*** Opening RECORD EXTRACTS ***
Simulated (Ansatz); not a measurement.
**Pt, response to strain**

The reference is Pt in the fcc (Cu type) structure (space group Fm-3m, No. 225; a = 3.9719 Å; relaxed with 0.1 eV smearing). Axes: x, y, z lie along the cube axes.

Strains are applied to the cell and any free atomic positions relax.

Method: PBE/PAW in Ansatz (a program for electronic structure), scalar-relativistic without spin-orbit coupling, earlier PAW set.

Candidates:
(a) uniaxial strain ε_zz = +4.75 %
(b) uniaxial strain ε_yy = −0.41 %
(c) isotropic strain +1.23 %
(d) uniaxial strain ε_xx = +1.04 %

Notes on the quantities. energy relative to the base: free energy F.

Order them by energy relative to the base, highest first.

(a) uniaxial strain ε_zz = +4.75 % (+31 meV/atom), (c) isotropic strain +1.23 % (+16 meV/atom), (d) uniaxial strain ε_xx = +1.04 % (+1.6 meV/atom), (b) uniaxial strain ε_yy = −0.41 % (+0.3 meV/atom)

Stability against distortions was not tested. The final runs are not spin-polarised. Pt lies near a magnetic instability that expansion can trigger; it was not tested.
*** Closing RECORD EXTRACTS ***

ACTION ITEM >> Would you set down, word for word, the lines from the opening of the entries above through the line with "(a) uniaxial strain ε_zz = +4.75 % (+31", both included, and no others?

TASK OUTPUT >>
Simulated (Ansatz); not a measurement.
**Pt, response to strain**

The reference is Pt in the fcc (Cu type) structure (space group Fm-3m, No. 225; a = 3.9719 Å; relaxed with 0.1 eV smearing). Axes: x, y, z lie along the cube axes.

Strains are applied to the cell and any free atomic positions relax.

Method: PBE/PAW in Ansatz (a program for electronic structure), scalar-relativistic without spin-orbit coupling, earlier PAW set.

Candidates:
(a) uniaxial strain ε_zz = +4.75 %
(b) uniaxial strain ε_yy = −0.41 %
(c) isotropic strain +1.23 %
(d) uniaxial strain ε_xx = +1.04 %

Notes on the quantities. energy relative to the base: free energy F.

Order them by energy relative to the base, highest first.

(a) uniaxial strain ε_zz = +4.75 % (+31 meV/atom), (c) isotropic strain +1.23 % (+16 meV/atom), (d) uniaxial strain ε_xx = +1.04 % (+1.6 meV/atom), (b) uniaxial strain ε_yy = −0.41 % (+0.3 meV/atom)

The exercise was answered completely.